### Assigned task
Please print each record exactly, omitting none of them.

++++ Records shown ++++

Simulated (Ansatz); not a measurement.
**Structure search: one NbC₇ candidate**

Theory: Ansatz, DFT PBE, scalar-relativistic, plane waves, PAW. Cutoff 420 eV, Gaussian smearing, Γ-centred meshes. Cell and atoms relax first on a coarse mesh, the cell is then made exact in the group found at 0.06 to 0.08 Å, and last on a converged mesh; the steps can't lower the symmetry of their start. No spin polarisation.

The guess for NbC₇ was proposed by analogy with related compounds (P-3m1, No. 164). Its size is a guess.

++++

### Exercise solution
Simulated (Ansatz); not a measurement.
**Structure search: one NbC₇ candidate**

Theory: Ansatz, DFT PBE, scalar-relativistic, plane waves, PAW. Cutoff 420 eV, Gaussian smearing, Γ-centred meshes. Cell and atoms relax first on a coarse mesh, the cell is then made exact in the group found at 0.06 to 0.08 Å, and last on a converged mesh; the steps can't lower the symmetry of their start. No spin polarisation.

The guess for NbC₇ was proposed by analogy with related compounds (P-3m1, No. 164). Its size is a guess.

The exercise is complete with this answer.